Source information:
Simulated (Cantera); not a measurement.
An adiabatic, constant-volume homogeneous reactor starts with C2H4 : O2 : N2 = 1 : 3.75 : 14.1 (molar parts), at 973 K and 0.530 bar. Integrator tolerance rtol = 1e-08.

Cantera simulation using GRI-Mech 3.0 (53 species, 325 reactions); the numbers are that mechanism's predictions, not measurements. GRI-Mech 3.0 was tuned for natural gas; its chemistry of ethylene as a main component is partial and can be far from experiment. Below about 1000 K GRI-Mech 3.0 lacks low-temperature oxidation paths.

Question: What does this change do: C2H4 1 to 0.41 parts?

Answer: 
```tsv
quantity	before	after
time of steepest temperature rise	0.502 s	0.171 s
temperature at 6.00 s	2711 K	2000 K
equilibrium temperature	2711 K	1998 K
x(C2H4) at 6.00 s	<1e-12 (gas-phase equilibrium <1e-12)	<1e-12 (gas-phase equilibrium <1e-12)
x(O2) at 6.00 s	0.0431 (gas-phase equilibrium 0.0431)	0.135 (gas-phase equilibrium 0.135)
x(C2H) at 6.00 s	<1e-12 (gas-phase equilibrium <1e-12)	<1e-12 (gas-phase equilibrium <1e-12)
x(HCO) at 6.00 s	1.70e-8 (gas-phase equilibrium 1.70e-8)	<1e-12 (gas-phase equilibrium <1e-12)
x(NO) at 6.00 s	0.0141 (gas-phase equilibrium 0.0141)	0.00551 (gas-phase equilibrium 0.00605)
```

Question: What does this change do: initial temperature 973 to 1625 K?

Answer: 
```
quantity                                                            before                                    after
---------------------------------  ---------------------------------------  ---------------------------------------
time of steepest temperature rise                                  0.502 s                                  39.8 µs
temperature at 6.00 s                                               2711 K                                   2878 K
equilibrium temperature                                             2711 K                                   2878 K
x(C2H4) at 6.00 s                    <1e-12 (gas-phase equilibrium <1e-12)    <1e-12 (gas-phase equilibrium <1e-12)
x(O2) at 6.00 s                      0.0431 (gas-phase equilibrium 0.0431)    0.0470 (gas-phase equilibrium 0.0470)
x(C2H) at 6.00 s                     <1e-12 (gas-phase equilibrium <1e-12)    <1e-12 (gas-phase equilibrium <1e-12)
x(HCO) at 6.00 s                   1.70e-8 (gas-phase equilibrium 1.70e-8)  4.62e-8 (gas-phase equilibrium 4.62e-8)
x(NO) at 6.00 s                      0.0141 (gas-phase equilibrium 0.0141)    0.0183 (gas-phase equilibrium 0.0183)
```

Work request: Write out a verbatim copy of the data, beginning with its first line and ending with the line that contains "An adiabatic, constant-volume".

Solution:
Simulated (Cantera); not a measurement.
An adiabatic, constant-volume homogeneous reactor starts with C2H4 : O2 : N2 = 1 : 3.75 : 14.1 (molar parts), at 973 K and 0.530 bar. Integrator tolerance rtol = 1e-08.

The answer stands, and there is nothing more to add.